◆ Work order: Beneath this instruction is a block of data; output from it exactly the lines that run from the one containing "B) BaF2, fluorite" through the one containing "D) BaTiO3, P6_3/mmc (Pearson symbol hP30)", inclusive.

(Dataset Opens)
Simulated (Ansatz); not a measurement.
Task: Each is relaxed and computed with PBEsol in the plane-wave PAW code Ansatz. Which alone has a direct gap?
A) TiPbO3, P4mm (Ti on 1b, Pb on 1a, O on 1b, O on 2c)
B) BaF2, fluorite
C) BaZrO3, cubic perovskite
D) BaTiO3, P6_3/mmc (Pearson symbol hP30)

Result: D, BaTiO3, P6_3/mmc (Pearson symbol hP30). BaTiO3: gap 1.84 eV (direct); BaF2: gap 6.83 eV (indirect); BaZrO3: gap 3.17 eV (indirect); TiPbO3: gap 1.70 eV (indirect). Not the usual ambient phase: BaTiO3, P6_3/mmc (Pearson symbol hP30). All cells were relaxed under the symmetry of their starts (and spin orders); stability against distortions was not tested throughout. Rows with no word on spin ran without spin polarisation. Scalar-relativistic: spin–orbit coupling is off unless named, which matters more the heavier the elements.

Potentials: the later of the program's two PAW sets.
(Dataset Closes)

◆ Answer area:
B) BaF2, fluorite
C) BaZrO3, cubic perovskite
D) BaTiO3, P6_3/mmc (Pearson symbol hP30)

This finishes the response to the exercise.